» **Data extracts**
::::::::

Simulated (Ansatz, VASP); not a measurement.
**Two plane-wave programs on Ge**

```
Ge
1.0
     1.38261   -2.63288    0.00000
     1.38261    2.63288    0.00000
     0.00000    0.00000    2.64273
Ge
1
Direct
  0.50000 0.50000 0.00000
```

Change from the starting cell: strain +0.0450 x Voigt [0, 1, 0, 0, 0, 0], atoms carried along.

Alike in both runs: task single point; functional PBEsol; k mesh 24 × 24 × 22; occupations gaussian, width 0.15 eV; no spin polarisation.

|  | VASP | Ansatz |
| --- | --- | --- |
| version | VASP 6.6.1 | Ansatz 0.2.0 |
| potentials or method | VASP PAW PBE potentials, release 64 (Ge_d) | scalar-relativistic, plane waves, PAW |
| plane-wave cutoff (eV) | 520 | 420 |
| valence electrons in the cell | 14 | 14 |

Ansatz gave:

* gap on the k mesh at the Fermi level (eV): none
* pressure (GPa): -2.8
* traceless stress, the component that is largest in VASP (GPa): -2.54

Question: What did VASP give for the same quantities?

::::::::

» **Work order**
Copy out the data exactly as it stands, leaving nothing out.

» **Worked solution**
Simulated (Ansatz, VASP); not a measurement.
**Two plane-wave programs on Ge**

```
Ge
1.0
     1.38261   -2.63288    0.00000
     1.38261    2.63288    0.00000
     0.00000    0.00000    2.64273
Ge
1
Direct
  0.50000 0.50000 0.00000
```

Change from the starting cell: strain +0.0450 x Voigt [0, 1, 0, 0, 0, 0], atoms carried along.

Alike in both runs: task single point; functional PBEsol; k mesh 24 × 24 × 22; occupations gaussian, width 0.15 eV; no spin polarisation.

|  | VASP | Ansatz |
| --- | --- | --- |
| version | VASP 6.6.1 | Ansatz 0.2.0 |
| potentials or method | VASP PAW PBE potentials, release 64 (Ge_d) | scalar-relativistic, plane waves, PAW |
| plane-wave cutoff (eV) | 520 | 420 |
| valence electrons in the cell | 14 | 14 |

Ansatz gave:

* gap on the k mesh at the Fermi level (eV): none
* pressure (GPa): -2.8
* traceless stress, the component that is largest in VASP (GPa): -2.54

Question: What did VASP give for the same quantities?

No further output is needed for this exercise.